[[ ENTRIES SUPPLIED, beginning ]]

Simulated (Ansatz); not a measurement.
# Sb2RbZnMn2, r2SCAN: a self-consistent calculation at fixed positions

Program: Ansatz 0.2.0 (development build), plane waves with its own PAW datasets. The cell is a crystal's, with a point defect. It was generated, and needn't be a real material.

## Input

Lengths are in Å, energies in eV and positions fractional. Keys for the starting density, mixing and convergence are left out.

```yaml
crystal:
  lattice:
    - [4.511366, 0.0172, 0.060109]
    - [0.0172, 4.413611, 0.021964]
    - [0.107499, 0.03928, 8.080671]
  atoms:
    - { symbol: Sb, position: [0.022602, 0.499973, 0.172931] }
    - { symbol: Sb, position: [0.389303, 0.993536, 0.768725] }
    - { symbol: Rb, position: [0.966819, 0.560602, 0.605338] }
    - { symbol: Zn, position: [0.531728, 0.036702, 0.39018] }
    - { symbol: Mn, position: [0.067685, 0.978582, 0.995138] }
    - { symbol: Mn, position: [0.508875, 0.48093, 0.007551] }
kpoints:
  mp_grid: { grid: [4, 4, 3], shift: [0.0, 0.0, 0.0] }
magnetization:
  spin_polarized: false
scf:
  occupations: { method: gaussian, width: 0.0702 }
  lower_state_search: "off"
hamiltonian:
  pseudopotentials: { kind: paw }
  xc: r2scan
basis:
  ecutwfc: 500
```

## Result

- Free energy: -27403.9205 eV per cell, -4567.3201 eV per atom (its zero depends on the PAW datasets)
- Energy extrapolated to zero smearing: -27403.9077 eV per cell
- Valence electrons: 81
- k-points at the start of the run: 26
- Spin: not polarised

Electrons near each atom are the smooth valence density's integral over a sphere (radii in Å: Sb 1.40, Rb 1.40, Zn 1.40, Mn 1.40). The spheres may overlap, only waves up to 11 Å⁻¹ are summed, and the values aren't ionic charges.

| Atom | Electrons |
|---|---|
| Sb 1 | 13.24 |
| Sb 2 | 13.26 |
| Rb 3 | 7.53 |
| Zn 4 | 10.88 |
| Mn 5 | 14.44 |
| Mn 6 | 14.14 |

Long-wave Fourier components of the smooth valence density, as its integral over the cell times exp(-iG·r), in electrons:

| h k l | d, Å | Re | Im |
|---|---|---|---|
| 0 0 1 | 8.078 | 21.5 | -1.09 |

[[ ENTRIES SUPPLIED, end ]]

Only the lines from the opening of the material through the line with "Rb 3 | 7.53 |" should be echoed, exactly as written.

Simulated (Ansatz); not a measurement.
# Sb2RbZnMn2, r2SCAN: a self-consistent calculation at fixed positions

Program: Ansatz 0.2.0 (development build), plane waves with its own PAW datasets. The cell is a crystal's, with a point defect. It was generated, and needn't be a real material.

## Input

Lengths are in Å, energies in eV and positions fractional. Keys for the starting density, mixing and convergence are left out.

```yaml
crystal:
  lattice:
    - [4.511366, 0.0172, 0.060109]
    - [0.0172, 4.413611, 0.021964]
    - [0.107499, 0.03928, 8.080671]
  atoms:
    - { symbol: Sb, position: [0.022602, 0.499973, 0.172931] }
    - { symbol: Sb, position: [0.389303, 0.993536, 0.768725] }
    - { symbol: Rb, position: [0.966819, 0.560602, 0.605338] }
    - { symbol: Zn, position: [0.531728, 0.036702, 0.39018] }
    - { symbol: Mn, position: [0.067685, 0.978582, 0.995138] }
    - { symbol: Mn, position: [0.508875, 0.48093, 0.007551] }
kpoints:
  mp_grid: { grid: [4, 4, 3], shift: [0.0, 0.0, 0.0] }
magnetization:
  spin_polarized: false
scf:
  occupations: { method: gaussian, width: 0.0702 }
  lower_state_search: "off"
hamiltonian:
  pseudopotentials: { kind: paw }
  xc: r2scan
basis:
  ecutwfc: 500
```

## Result

- Free energy: -27403.9205 eV per cell, -4567.3201 eV per atom (its zero depends on the PAW datasets)
- Energy extrapolated to zero smearing: -27403.9077 eV per cell
- Valence electrons: 81
- k-points at the start of the run: 26
- Spin: not polarised

Electrons near each atom are the smooth valence density's integral over a sphere (radii in Å: Sb 1.40, Rb 1.40, Zn 1.40, Mn 1.40). The spheres may overlap, only waves up to 11 Å⁻¹ are summed, and the values aren't ionic charges.

| Atom | Electrons |
|---|---|
| Sb 1 | 13.24 |
| Sb 2 | 13.26 |
| Rb 3 | 7.53 |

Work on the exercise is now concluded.